Segment Open
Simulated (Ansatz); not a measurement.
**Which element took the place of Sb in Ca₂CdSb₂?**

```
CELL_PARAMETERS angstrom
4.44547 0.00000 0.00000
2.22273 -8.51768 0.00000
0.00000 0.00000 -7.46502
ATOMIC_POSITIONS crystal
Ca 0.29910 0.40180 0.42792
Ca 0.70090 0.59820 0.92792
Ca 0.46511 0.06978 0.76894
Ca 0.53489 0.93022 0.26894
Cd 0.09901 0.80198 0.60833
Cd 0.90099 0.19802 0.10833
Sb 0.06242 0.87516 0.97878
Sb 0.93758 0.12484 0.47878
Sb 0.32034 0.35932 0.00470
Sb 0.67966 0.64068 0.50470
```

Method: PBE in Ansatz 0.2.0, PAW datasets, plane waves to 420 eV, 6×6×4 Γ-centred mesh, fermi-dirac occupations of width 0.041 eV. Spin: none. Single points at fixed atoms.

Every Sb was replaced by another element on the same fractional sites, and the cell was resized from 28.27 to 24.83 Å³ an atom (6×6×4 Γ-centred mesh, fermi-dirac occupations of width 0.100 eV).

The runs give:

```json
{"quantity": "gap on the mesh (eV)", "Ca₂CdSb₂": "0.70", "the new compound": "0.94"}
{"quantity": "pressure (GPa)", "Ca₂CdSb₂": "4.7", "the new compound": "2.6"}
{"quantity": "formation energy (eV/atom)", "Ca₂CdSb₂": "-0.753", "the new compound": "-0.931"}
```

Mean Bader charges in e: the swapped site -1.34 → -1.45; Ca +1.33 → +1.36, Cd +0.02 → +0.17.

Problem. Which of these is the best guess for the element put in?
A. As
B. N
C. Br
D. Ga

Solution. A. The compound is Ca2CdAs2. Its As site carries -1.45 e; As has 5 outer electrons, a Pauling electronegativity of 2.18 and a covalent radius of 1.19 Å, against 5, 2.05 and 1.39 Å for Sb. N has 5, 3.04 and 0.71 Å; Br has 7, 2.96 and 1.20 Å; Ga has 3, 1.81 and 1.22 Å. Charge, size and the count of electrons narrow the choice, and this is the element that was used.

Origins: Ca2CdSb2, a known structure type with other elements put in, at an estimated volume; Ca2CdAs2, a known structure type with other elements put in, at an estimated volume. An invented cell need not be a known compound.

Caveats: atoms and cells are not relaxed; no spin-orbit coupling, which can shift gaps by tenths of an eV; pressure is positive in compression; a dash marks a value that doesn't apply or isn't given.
Segment Closed

■ **ACTIVITY**
Above this instruction are the records; retype exactly the lines from the one containing "Problem. Which of" up to and including the one containing "Origins: Ca2CdSb2, a".

■ **WRITTEN REPLY**
Problem. Which of these is the best guess for the element put in?
A. As
B. N
C. Br
D. Ga

Solution. A. The compound is Ca2CdAs2. Its As site carries -1.45 e; As has 5 outer electrons, a Pauling electronegativity of 2.18 and a covalent radius of 1.19 Å, against 5, 2.05 and 1.39 Å for Sb. N has 5, 3.04 and 0.71 Å; Br has 7, 2.96 and 1.20 Å; Ga has 3, 1.81 and 1.22 Å. Charge, size and the count of electrons narrow the choice, and this is the element that was used.

Origins: Ca2CdSb2, a known structure type with other elements put in, at an estimated volume; Ca2CdAs2, a known structure type with other elements put in, at an estimated volume. An invented cell need not be a known compound.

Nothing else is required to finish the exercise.